DATASET EXTRACT.
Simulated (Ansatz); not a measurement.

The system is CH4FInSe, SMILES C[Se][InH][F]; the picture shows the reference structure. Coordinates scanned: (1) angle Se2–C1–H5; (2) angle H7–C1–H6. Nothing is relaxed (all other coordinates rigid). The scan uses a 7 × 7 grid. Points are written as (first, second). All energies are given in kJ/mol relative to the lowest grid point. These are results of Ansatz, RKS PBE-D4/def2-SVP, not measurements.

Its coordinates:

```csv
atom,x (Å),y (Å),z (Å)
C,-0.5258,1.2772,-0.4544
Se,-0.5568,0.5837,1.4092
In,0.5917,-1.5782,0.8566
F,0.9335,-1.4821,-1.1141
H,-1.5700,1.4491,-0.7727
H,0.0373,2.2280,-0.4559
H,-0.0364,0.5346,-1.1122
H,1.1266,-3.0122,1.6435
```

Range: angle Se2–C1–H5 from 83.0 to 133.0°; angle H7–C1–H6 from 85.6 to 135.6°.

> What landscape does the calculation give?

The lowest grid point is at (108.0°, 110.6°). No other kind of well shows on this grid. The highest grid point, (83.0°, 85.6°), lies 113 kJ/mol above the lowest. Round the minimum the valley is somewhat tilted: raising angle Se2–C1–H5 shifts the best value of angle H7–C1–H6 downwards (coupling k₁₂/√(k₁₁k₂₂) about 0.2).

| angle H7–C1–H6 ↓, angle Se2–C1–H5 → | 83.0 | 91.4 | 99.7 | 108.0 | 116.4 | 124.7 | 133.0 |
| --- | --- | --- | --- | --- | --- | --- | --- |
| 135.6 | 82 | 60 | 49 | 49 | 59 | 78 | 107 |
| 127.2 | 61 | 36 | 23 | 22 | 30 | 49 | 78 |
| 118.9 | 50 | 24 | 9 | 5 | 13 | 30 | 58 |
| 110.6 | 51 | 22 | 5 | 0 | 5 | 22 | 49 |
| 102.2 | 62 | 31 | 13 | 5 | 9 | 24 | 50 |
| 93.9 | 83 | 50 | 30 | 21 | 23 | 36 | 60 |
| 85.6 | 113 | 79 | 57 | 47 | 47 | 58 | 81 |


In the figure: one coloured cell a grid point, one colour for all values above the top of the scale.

WORK TASK. The lines of the data, from the first through the one containing "the calculation give?", are to be transcribed exactly.

RESPONSE.
Simulated (Ansatz); not a measurement.

The system is CH4FInSe, SMILES C[Se][InH][F]; the picture shows the reference structure. Coordinates scanned: (1) angle Se2–C1–H5; (2) angle H7–C1–H6. Nothing is relaxed (all other coordinates rigid). The scan uses a 7 × 7 grid. Points are written as (first, second). All energies are given in kJ/mol relative to the lowest grid point. These are results of Ansatz, RKS PBE-D4/def2-SVP, not measurements.

Its coordinates:

```csv
atom,x (Å),y (Å),z (Å)
C,-0.5258,1.2772,-0.4544
Se,-0.5568,0.5837,1.4092
In,0.5917,-1.5782,0.8566
F,0.9335,-1.4821,-1.1141
H,-1.5700,1.4491,-0.7727
H,0.0373,2.2280,-0.4559
H,-0.0364,0.5346,-1.1122
H,1.1266,-3.0122,1.6435
```

Range: angle Se2–C1–H5 from 83.0 to 133.0°; angle H7–C1–H6 from 85.6 to 135.6°.

> What landscape does the calculation give?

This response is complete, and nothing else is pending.